TASK ITEM -
Please make an exact transcription of all the data that follows.

DATA EXCERPTS -
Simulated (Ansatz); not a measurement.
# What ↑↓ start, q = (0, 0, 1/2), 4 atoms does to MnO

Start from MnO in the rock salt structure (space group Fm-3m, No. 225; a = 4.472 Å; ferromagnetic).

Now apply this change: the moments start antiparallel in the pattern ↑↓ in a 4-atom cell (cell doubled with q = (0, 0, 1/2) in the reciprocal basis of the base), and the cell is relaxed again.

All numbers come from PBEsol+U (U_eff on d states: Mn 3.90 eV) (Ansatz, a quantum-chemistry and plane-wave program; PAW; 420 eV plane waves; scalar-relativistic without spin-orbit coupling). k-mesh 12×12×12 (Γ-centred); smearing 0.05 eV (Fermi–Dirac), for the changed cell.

RESULT -
Simulated (Ansatz); not a measurement.
# What ↑↓ start, q = (0, 0, 1/2), 4 atoms does to MnO

Start from MnO in the rock salt structure (space group Fm-3m, No. 225; a = 4.472 Å; ferromagnetic).

Now apply this change: the moments start antiparallel in the pattern ↑↓ in a 4-atom cell (cell doubled with q = (0, 0, 1/2) in the reciprocal basis of the base), and the cell is relaxed again.

All numbers come from PBEsol+U (U_eff on d states: Mn 3.90 eV) (Ansatz, a quantum-chemistry and plane-wave program; PAW; 420 eV plane waves; scalar-relativistic without spin-orbit coupling). k-mesh 12×12×12 (Γ-centred); smearing 0.05 eV (Fermi–Dirac), for the changed cell.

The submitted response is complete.